### Raw data
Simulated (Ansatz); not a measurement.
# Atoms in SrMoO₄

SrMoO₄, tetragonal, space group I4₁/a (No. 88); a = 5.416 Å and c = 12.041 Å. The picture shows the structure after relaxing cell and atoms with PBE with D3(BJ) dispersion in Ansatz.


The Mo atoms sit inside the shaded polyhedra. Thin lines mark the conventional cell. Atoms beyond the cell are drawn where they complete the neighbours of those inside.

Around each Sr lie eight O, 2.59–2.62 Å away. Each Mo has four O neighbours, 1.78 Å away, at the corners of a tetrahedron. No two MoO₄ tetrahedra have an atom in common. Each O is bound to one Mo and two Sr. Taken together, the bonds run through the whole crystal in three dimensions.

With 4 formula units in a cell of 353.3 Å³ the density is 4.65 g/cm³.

### Activity
Retype, exactly and in full, the lines above from the one containing "# Atoms in SrMoO₄" through the one containing "The Mo atoms".

### Your solution
# Atoms in SrMoO₄

SrMoO₄, tetragonal, space group I4₁/a (No. 88); a = 5.416 Å and c = 12.041 Å. The picture shows the structure after relaxing cell and atoms with PBE with D3(BJ) dispersion in Ansatz.


The Mo atoms sit inside the shaded polyhedra. Thin lines mark the conventional cell. Atoms beyond the cell are drawn where they complete the neighbours of those inside.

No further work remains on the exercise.